• _DATA FOR ANALYSIS_:
********************
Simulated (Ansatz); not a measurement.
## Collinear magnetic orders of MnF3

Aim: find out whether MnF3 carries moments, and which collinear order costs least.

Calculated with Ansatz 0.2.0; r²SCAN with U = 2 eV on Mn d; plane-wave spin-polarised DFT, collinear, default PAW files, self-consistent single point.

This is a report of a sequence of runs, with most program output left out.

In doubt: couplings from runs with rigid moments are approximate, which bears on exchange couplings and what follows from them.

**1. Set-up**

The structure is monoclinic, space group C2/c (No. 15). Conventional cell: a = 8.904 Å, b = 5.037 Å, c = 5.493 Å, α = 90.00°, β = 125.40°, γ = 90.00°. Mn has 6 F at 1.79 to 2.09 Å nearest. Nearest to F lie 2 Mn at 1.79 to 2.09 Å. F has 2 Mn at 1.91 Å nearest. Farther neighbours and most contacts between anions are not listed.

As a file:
********************

The lines from the top of the data above down to the line containing "The structure is" are to be copied exactly; no other line should appear.

Simulated (Ansatz); not a measurement.
## Collinear magnetic orders of MnF3

Aim: find out whether MnF3 carries moments, and which collinear order costs least.

Calculated with Ansatz 0.2.0; r²SCAN with U = 2 eV on Mn d; plane-wave spin-polarised DFT, collinear, default PAW files, self-consistent single point.

This is a report of a sequence of runs, with most program output left out.

In doubt: couplings from runs with rigid moments are approximate, which bears on exchange couplings and what follows from them.

**1. Set-up**

The structure is monoclinic, space group C2/c (No. 15). Conventional cell: a = 8.904 Å, b = 5.037 Å, c = 5.493 Å, α = 90.00°, β = 125.40°, γ = 90.00°. Mn has 6 F at 1.79 to 2.09 Å nearest. Nearest to F lie 2 Mn at 1.79 to 2.09 Å. F has 2 Mn at 1.91 Å nearest. Farther neighbours and most contacts between anions are not listed.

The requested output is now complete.